-*-

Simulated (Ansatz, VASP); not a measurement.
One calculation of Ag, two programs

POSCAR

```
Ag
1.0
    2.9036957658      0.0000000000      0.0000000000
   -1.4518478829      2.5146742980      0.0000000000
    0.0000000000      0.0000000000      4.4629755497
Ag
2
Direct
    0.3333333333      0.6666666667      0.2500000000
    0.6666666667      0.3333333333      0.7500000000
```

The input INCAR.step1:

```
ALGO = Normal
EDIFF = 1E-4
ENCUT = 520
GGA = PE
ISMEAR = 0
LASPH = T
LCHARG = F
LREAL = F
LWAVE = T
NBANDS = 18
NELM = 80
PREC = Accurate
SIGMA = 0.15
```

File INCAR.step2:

-*-

### [WORK ITEM]
Copy the lines above exactly, leaving every word as it is.

### [ANSWER BOX]
Simulated (Ansatz, VASP); not a measurement.
One calculation of Ag, two programs

POSCAR

```
Ag
1.0
    2.9036957658      0.0000000000      0.0000000000
   -1.4518478829      2.5146742980      0.0000000000
    0.0000000000      0.0000000000      4.4629755497
Ag
2
Direct
    0.3333333333      0.6666666667      0.2500000000
    0.6666666667      0.3333333333      0.7500000000
```

The input INCAR.step1:

```
ALGO = Normal
EDIFF = 1E-4
ENCUT = 520
GGA = PE
ISMEAR = 0
LASPH = T
LCHARG = F
LREAL = F
LWAVE = T
NBANDS = 18
NELM = 80
PREC = Accurate
SIGMA = 0.15
```

File INCAR.step2:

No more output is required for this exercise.